Content starts

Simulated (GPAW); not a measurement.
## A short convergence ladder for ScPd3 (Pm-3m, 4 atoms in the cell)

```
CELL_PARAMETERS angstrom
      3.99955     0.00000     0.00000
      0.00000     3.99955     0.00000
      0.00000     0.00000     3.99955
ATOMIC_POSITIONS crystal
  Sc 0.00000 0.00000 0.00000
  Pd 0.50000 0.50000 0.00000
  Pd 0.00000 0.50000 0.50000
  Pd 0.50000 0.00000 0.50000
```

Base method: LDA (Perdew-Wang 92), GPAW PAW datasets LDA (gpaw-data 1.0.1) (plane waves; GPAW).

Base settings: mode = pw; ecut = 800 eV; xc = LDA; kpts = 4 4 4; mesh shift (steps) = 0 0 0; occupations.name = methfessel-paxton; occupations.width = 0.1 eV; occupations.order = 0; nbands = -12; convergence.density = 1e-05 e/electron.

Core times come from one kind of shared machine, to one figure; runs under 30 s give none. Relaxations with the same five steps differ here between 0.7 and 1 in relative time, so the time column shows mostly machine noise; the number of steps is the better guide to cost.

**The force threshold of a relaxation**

Content ends

Work task
Without omitting anything, set down all the entries above again.

Written solution
Simulated (GPAW); not a measurement.
## A short convergence ladder for ScPd3 (Pm-3m, 4 atoms in the cell)

```
CELL_PARAMETERS angstrom
      3.99955     0.00000     0.00000
      0.00000     3.99955     0.00000
      0.00000     0.00000     3.99955
ATOMIC_POSITIONS crystal
  Sc 0.00000 0.00000 0.00000
  Pd 0.50000 0.50000 0.00000
  Pd 0.00000 0.50000 0.50000
  Pd 0.50000 0.00000 0.50000
```

Base method: LDA (Perdew-Wang 92), GPAW PAW datasets LDA (gpaw-data 1.0.1) (plane waves; GPAW).

Base settings: mode = pw; ecut = 800 eV; xc = LDA; kpts = 4 4 4; mesh shift (steps) = 0 0 0; occupations.name = methfessel-paxton; occupations.width = 0.1 eV; occupations.order = 0; nbands = -12; convergence.density = 1e-05 e/electron.

Core times come from one kind of shared machine, to one figure; runs under 30 s give none. Relaxations with the same five steps differ here between 0.7 and 1 in relative time, so the time column shows mostly machine noise; the number of steps is the better guide to cost.

**The force threshold of a relaxation**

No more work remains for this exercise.